The listing is to be reproduced in full, with no character altered.

(Study material begins)

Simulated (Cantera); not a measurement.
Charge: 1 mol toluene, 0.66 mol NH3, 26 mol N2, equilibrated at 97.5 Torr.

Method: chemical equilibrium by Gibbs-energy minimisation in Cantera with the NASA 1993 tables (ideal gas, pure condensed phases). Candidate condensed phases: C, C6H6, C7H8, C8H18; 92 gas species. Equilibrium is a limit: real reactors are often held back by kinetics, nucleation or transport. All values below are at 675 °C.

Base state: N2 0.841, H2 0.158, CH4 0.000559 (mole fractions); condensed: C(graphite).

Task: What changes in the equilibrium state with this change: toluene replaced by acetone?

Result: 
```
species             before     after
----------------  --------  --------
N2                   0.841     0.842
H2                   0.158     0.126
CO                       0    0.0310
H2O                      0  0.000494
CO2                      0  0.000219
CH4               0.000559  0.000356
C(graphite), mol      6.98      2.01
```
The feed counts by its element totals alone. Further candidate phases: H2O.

(Study material ends)

Response area
Simulated (Cantera); not a measurement.
Charge: 1 mol toluene, 0.66 mol NH3, 26 mol N2, equilibrated at 97.5 Torr.

Method: chemical equilibrium by Gibbs-energy minimisation in Cantera with the NASA 1993 tables (ideal gas, pure condensed phases). Candidate condensed phases: C, C6H6, C7H8, C8H18; 92 gas species. Equilibrium is a limit: real reactors are often held back by kinetics, nucleation or transport. All values below are at 675 °C.

Base state: N2 0.841, H2 0.158, CH4 0.000559 (mole fractions); condensed: C(graphite).

Task: What changes in the equilibrium state with this change: toluene replaced by acetone?

Result: 
```
species             before     after
----------------  --------  --------
N2                   0.841     0.842
H2                   0.158     0.126
CO                       0    0.0310
H2O                      0  0.000494
CO2                      0  0.000219
CH4               0.000559  0.000356
C(graphite), mol      6.98      2.01
```
The feed counts by its element totals alone. Further candidate phases: H2O.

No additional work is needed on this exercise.